#### [Information provided]
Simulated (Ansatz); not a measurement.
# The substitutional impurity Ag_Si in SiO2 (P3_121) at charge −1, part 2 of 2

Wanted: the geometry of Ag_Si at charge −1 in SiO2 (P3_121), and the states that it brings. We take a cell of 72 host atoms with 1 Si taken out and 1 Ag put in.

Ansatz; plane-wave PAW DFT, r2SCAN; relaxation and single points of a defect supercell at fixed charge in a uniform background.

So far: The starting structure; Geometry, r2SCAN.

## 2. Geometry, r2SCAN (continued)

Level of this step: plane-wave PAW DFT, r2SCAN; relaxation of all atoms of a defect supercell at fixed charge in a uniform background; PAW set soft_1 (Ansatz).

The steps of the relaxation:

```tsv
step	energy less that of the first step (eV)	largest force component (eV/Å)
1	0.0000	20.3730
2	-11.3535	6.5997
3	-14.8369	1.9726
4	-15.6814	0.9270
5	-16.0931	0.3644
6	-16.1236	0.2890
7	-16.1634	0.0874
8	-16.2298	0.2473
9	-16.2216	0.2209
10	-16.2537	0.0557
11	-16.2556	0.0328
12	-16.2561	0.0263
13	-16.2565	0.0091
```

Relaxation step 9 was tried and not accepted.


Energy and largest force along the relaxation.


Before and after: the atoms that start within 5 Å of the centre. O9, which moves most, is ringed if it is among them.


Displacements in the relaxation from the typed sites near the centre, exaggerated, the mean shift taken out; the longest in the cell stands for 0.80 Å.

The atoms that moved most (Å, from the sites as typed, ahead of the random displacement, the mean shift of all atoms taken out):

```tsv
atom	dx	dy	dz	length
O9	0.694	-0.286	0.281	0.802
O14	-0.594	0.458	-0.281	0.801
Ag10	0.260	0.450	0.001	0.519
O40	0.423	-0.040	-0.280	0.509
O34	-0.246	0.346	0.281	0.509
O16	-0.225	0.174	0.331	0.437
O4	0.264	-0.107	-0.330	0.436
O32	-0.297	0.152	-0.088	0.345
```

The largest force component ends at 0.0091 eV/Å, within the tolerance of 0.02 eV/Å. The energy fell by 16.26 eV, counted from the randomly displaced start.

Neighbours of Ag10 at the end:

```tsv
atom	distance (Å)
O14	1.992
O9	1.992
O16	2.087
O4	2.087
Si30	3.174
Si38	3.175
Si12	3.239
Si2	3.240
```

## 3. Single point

#### [Assignment]
Produce the lines from the top of the listing through the "Ansatz; plane-wave PAW" line exactly as they appear, with no additional output.

#### [Exercise solution]
Simulated (Ansatz); not a measurement.
# The substitutional impurity Ag_Si in SiO2 (P3_121) at charge −1, part 2 of 2

Wanted: the geometry of Ag_Si at charge −1 in SiO2 (P3_121), and the states that it brings. We take a cell of 72 host atoms with 1 Si taken out and 1 Ag put in.

Ansatz; plane-wave PAW DFT, r2SCAN; relaxation and single points of a defect supercell at fixed charge in a uniform background.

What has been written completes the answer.